** SUPPLIED INFORMATION follows **
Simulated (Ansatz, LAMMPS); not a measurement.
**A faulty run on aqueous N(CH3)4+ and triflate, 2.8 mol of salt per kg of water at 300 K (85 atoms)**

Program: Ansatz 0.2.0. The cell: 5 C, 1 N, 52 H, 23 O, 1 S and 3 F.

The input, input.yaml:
** End of SUPPLIED INFORMATION **

WORK INSTRUCTION :: The listing above needs to be retyped. Reproduce every line exactly.

ANSWER BOX ::
Simulated (Ansatz, LAMMPS); not a measurement.
**A faulty run on aqueous N(CH3)4+ and triflate, 2.8 mol of salt per kg of water at 300 K (85 atoms)**

Program: Ansatz 0.2.0. The cell: 5 C, 1 N, 52 H, 23 O, 1 S and 3 F.

The input, input.yaml:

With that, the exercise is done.